RECORDS SHOWN section start

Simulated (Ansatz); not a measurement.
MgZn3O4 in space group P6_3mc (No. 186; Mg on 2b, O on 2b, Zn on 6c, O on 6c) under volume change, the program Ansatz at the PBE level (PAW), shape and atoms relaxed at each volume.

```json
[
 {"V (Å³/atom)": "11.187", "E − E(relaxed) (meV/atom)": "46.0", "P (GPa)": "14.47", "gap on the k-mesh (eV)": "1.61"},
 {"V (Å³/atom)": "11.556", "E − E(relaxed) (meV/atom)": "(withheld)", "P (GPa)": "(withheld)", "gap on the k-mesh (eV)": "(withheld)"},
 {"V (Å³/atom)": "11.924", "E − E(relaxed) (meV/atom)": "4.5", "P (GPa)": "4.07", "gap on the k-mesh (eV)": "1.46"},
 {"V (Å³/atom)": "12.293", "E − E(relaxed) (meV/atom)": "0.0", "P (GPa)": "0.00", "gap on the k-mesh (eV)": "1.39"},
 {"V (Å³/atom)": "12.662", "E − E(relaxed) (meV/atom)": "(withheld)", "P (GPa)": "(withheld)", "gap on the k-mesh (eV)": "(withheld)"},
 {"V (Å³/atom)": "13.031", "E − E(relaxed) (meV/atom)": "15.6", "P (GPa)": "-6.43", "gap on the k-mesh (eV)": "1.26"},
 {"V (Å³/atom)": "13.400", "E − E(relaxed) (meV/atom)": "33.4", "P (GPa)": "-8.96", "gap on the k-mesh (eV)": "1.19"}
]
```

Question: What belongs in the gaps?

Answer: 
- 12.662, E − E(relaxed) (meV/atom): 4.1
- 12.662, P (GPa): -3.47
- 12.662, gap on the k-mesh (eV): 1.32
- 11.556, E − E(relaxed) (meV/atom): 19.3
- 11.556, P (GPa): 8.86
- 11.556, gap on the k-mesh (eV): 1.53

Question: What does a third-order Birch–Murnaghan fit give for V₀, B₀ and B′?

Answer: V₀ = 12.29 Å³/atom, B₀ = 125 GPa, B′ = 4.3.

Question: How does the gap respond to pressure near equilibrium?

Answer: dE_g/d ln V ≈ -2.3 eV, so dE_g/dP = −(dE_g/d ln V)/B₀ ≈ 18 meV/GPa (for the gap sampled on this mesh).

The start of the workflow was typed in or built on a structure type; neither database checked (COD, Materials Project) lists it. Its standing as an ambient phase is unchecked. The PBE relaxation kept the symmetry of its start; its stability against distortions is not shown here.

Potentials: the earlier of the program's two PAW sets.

RECORDS SHOWN section end

■ BRIEF ■
Lines after the one containing "- 11.556, gap on the k-mesh (eV): 1.53" are not wanted; repeat exactly each line above from the first up to and including it.

■ EXERCISE ANSWER ■
Simulated (Ansatz); not a measurement.
MgZn3O4 in space group P6_3mc (No. 186; Mg on 2b, O on 2b, Zn on 6c, O on 6c) under volume change, the program Ansatz at the PBE level (PAW), shape and atoms relaxed at each volume.

```json
[
 {"V (Å³/atom)": "11.187", "E − E(relaxed) (meV/atom)": "46.0", "P (GPa)": "14.47", "gap on the k-mesh (eV)": "1.61"},
 {"V (Å³/atom)": "11.556", "E − E(relaxed) (meV/atom)": "(withheld)", "P (GPa)": "(withheld)", "gap on the k-mesh (eV)": "(withheld)"},
 {"V (Å³/atom)": "11.924", "E − E(relaxed) (meV/atom)": "4.5", "P (GPa)": "4.07", "gap on the k-mesh (eV)": "1.46"},
 {"V (Å³/atom)": "12.293", "E − E(relaxed) (meV/atom)": "0.0", "P (GPa)": "0.00", "gap on the k-mesh (eV)": "1.39"},
 {"V (Å³/atom)": "12.662", "E − E(relaxed) (meV/atom)": "(withheld)", "P (GPa)": "(withheld)", "gap on the k-mesh (eV)": "(withheld)"},
 {"V (Å³/atom)": "13.031", "E − E(relaxed) (meV/atom)": "15.6", "P (GPa)": "-6.43", "gap on the k-mesh (eV)": "1.26"},
 {"V (Å³/atom)": "13.400", "E − E(relaxed) (meV/atom)": "33.4", "P (GPa)": "-8.96", "gap on the k-mesh (eV)": "1.19"}
]
```

Question: What belongs in the gaps?

Answer: 
- 12.662, E − E(relaxed) (meV/atom): 4.1
- 12.662, P (GPa): -3.47
- 12.662, gap on the k-mesh (eV): 1.32
- 11.556, E − E(relaxed) (meV/atom): 19.3
- 11.556, P (GPa): 8.86
- 11.556, gap on the k-mesh (eV): 1.53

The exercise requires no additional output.